- Brief -
Would you copy the material below word for word, beginning with its first line and ending with the line that contains "Estimate the band gap on the k mesh."?

- Provided data -
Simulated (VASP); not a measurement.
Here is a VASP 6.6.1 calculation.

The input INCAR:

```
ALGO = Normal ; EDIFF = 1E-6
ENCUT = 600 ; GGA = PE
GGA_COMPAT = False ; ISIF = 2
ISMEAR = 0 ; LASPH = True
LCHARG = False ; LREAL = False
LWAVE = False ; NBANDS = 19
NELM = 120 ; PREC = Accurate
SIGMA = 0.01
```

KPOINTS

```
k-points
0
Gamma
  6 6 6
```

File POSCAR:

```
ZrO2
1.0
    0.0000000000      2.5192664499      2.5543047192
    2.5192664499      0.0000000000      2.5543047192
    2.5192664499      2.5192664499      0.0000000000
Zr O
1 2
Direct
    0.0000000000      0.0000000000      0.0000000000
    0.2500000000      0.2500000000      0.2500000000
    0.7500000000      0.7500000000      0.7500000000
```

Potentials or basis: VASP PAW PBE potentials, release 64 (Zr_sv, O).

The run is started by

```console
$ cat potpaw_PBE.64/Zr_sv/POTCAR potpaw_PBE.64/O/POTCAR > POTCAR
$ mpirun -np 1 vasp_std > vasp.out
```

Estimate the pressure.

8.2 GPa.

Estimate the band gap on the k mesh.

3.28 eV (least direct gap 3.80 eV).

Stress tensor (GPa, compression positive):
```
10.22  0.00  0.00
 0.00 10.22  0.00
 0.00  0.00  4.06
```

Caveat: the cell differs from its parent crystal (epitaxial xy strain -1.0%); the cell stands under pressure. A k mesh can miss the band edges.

- Response -
Simulated (VASP); not a measurement.
Here is a VASP 6.6.1 calculation.

The input INCAR:

```
ALGO = Normal ; EDIFF = 1E-6
ENCUT = 600 ; GGA = PE
GGA_COMPAT = False ; ISIF = 2
ISMEAR = 0 ; LASPH = True
LCHARG = False ; LREAL = False
LWAVE = False ; NBANDS = 19
NELM = 120 ; PREC = Accurate
SIGMA = 0.01
```

KPOINTS

```
k-points
0
Gamma
  6 6 6
```

File POSCAR:

```
ZrO2
1.0
    0.0000000000      2.5192664499      2.5543047192
    2.5192664499      0.0000000000      2.5543047192
    2.5192664499      2.5192664499      0.0000000000
Zr O
1 2
Direct
    0.0000000000      0.0000000000      0.0000000000
    0.2500000000      0.2500000000      0.2500000000
    0.7500000000      0.7500000000      0.7500000000
```

Potentials or basis: VASP PAW PBE potentials, release 64 (Zr_sv, O).

The run is started by

```console
$ cat potpaw_PBE.64/Zr_sv/POTCAR potpaw_PBE.64/O/POTCAR > POTCAR
$ mpirun -np 1 vasp_std > vasp.out
```

Estimate the pressure.

8.2 GPa.

Estimate the band gap on the k mesh.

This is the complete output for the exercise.